◆ ASSIGNED TASK ◆
Provide again, from the entries below, every line from the one containing "8.41 | 8.75 |" through the one containing "8.41 | 7.33 |", exactly as written, and no other line.

◆ DATA SUPPLIED ◆
□ □ □ □
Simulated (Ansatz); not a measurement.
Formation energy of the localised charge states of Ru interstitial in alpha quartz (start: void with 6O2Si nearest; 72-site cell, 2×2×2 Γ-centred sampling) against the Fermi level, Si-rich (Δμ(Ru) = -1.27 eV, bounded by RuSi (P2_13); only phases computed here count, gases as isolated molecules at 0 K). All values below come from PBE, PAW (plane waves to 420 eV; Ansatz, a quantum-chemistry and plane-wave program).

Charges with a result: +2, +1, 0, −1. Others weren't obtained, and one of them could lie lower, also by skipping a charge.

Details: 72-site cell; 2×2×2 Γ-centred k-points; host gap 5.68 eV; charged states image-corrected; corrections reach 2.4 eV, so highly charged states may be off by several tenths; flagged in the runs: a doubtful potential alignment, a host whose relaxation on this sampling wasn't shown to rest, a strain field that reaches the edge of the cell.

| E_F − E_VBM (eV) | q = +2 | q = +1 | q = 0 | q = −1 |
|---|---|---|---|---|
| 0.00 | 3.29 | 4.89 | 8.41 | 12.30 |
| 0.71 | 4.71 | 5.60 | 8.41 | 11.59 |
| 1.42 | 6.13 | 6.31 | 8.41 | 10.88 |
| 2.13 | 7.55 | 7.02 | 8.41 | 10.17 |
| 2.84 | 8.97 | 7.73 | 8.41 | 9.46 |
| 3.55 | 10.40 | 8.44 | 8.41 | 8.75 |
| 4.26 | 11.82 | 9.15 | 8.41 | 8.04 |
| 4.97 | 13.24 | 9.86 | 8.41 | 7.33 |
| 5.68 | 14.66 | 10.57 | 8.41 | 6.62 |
□ □ □ □

◆ WRITTEN SOLUTION ◆
| 3.55 | 10.40 | 8.44 | 8.41 | 8.75 |
| 4.26 | 11.82 | 9.15 | 8.41 | 8.04 |
| 4.97 | 13.24 | 9.86 | 8.41 | 7.33 |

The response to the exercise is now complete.